## Exercise
Below are some records; each one is to be set down again exactly.

## Record excerpts
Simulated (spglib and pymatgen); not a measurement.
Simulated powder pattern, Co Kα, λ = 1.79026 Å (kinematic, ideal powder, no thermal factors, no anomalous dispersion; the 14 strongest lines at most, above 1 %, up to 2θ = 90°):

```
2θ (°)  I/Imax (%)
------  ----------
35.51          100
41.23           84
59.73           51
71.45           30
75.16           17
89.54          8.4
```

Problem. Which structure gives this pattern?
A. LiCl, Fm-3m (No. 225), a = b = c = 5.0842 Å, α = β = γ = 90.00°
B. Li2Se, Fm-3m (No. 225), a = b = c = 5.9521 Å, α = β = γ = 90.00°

## Response
Simulated (spglib and pymatgen); not a measurement.
Simulated powder pattern, Co Kα, λ = 1.79026 Å (kinematic, ideal powder, no thermal factors, no anomalous dispersion; the 14 strongest lines at most, above 1 %, up to 2θ = 90°):

```
2θ (°)  I/Imax (%)
------  ----------
35.51          100
41.23           84
59.73           51
71.45           30
75.16           17
89.54          8.4
```

Problem. Which structure gives this pattern?
A. LiCl, Fm-3m (No. 225), a = b = c = 5.0842 Å, α = β = γ = 90.00°
B. Li2Se, Fm-3m (No. 225), a = b = c = 5.9521 Å, α = β = γ = 90.00°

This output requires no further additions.